Action item:
Transcribe all of the records exactly, leaving every line as it is.

Data to examine:
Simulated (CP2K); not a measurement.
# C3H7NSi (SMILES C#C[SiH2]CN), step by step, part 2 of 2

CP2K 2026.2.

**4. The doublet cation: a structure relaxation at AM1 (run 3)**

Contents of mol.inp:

Task output:
Simulated (CP2K); not a measurement.
# C3H7NSi (SMILES C#C[SiH2]CN), step by step, part 2 of 2

CP2K 2026.2.

**4. The doublet cation: a structure relaxation at AM1 (run 3)**

Contents of mol.inp:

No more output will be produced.